Look through the records below for the line holding "- Valence electrons: 97". Write it out exactly, with each following line through the line holding "F 3 | 6.75 |".

+++ Data shown +++

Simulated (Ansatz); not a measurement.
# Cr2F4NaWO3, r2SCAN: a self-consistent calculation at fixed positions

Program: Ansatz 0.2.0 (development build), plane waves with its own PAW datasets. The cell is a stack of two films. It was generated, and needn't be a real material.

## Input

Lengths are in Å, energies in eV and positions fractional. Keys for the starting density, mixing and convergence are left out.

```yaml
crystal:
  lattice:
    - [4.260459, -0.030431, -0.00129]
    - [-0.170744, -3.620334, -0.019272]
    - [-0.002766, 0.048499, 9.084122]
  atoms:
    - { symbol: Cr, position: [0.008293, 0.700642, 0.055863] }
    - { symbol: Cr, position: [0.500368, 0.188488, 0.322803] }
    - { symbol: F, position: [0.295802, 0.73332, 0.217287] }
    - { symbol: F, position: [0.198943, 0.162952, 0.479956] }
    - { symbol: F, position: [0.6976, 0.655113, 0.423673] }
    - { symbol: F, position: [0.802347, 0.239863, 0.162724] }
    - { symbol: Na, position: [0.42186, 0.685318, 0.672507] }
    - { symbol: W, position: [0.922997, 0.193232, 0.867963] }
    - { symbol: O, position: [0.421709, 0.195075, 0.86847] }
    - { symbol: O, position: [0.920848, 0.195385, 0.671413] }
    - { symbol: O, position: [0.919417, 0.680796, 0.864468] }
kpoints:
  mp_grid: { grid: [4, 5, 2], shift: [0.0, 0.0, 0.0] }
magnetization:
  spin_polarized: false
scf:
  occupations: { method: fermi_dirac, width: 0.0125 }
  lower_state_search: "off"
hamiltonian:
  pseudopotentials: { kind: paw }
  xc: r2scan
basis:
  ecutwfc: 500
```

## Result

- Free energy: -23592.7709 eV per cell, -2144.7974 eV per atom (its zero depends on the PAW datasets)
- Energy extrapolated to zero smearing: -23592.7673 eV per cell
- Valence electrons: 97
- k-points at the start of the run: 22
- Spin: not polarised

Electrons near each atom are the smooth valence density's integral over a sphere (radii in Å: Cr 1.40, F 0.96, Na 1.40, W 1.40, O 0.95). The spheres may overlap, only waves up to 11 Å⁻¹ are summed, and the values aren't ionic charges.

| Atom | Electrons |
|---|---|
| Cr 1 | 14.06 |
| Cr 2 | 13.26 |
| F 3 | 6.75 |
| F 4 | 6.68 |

+++

### Worked solution
- Valence electrons: 97
- k-points at the start of the run: 22
- Spin: not polarised

Electrons near each atom are the smooth valence density's integral over a sphere (radii in Å: Cr 1.40, F 0.96, Na 1.40, W 1.40, O 0.95). The spheres may overlap, only waves up to 11 Å⁻¹ are summed, and the values aren't ionic charges.

| Atom | Electrons |
|---|---|
| Cr 1 | 14.06 |
| Cr 2 | 13.26 |
| F 3 | 6.75 |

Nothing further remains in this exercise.